Please print the entries below exactly, from the line with "pressure (GPa) |" through the line with "18.74 | −9.13 |", including both of those lines and leaving out all others.

**EXTRACTED RECORDS**.
== Segment start ==

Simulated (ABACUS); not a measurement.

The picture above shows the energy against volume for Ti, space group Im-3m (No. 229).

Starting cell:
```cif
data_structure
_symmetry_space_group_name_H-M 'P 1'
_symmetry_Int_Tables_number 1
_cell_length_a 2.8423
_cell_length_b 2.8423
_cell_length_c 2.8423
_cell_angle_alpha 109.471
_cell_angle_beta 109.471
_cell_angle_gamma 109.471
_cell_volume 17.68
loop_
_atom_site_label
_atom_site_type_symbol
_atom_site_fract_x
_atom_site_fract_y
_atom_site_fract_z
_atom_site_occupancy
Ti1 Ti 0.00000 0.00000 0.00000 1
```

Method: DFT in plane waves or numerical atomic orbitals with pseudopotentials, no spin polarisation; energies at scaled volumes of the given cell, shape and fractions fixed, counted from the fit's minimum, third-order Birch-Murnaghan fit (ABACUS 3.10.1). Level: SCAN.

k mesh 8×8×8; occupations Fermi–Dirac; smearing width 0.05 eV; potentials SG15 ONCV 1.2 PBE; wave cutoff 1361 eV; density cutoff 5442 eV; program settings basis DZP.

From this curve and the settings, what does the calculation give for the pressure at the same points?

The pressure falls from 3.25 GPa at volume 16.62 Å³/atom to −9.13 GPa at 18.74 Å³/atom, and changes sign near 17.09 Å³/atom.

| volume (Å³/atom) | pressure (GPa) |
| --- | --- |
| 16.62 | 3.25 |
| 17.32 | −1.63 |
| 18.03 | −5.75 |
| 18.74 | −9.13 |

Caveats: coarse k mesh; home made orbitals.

== Segment end ==

**YOUR RESPONSE**.
| volume (Å³/atom) | pressure (GPa) |
| --- | --- |
| 16.62 | 3.25 |
| 17.32 | −1.63 |
| 18.03 | −5.75 |
| 18.74 | −9.13 |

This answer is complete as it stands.